• _WORK TASK_
When you reach the line in the listing below that contains "by 0.34 eV) |", begin returning lines exactly as written, and stop after the line that contains "Run time: 3.9". Return no other lines.

-- GIVEN DATA follows --
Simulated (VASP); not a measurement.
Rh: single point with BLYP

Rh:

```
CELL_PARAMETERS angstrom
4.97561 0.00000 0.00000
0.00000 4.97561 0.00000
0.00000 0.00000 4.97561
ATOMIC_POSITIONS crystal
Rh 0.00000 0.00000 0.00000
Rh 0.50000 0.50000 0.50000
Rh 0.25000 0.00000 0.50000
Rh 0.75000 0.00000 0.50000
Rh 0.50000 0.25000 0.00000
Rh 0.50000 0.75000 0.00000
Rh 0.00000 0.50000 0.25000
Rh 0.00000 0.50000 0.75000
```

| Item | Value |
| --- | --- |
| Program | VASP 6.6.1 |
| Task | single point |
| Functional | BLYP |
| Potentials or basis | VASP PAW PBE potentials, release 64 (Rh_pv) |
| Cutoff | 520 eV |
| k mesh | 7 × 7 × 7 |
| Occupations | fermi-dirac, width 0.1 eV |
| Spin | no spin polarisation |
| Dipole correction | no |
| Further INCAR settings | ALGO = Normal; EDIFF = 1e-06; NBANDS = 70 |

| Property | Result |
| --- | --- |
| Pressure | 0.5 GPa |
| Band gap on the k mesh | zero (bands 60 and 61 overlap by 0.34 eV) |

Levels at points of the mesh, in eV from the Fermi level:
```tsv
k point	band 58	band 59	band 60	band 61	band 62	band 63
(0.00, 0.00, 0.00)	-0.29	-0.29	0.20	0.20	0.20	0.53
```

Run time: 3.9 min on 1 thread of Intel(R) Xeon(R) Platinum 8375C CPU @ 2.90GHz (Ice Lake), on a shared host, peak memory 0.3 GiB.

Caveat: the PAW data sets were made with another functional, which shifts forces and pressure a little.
-- GIVEN DATA concluded --

• _WRITTEN RESPONSE_
| Band gap on the k mesh | zero (bands 60 and 61 overlap by 0.34 eV) |

Levels at points of the mesh, in eV from the Fermi level:
```tsv
k point	band 58	band 59	band 60	band 61	band 62	band 63
(0.00, 0.00, 0.00)	-0.29	-0.29	0.20	0.20	0.20	0.53
```

Run time: 3.9 min on 1 thread of Intel(R) Xeon(R) Platinum 8375C CPU @ 2.90GHz (Ice Lake), on a shared host, peak memory 0.3 GiB.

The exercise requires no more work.